### Required action
Look below for the line containing "- Valence electrons: 91" and the line containing "S 8 | 5.17 |"; repeat exactly those two lines and all lines between them, and nothing else.

### Supplied entries
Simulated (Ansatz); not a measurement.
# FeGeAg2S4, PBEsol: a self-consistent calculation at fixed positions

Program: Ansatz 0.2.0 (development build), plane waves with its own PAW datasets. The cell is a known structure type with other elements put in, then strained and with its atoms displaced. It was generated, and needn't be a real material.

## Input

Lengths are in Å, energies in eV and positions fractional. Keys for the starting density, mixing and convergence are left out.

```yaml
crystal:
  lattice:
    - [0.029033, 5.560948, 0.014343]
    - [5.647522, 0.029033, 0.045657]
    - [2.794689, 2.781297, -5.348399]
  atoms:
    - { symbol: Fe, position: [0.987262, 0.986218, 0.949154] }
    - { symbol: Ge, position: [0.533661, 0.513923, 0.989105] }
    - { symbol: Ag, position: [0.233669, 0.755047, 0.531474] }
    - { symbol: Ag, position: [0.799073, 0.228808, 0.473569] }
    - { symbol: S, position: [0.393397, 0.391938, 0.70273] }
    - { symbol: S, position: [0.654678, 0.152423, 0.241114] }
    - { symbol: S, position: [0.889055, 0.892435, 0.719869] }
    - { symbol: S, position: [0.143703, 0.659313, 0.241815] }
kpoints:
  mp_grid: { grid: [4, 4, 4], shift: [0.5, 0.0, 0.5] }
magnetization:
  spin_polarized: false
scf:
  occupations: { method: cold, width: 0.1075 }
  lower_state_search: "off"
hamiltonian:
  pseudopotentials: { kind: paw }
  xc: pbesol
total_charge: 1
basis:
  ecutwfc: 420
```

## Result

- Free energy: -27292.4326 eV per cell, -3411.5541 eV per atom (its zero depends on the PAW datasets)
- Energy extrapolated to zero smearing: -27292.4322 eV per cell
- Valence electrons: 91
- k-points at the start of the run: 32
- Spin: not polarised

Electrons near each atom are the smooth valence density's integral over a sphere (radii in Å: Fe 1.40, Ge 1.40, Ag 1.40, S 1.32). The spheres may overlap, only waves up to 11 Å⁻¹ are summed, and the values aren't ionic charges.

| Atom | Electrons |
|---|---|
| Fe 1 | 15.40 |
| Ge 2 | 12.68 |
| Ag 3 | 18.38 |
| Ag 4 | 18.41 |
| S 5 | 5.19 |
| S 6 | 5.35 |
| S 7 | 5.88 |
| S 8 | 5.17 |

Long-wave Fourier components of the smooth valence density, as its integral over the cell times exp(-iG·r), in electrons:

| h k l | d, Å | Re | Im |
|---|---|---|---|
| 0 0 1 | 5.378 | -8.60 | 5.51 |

### Exercise response
- Valence electrons: 91
- k-points at the start of the run: 32
- Spin: not polarised

Electrons near each atom are the smooth valence density's integral over a sphere (radii in Å: Fe 1.40, Ge 1.40, Ag 1.40, S 1.32). The spheres may overlap, only waves up to 11 Å⁻¹ are summed, and the values aren't ionic charges.

| Atom | Electrons |
|---|---|
| Fe 1 | 15.40 |
| Ge 2 | 12.68 |
| Ag 3 | 18.38 |
| Ag 4 | 18.41 |
| S 5 | 5.19 |
| S 6 | 5.35 |
| S 7 | 5.88 |
| S 8 | 5.17 |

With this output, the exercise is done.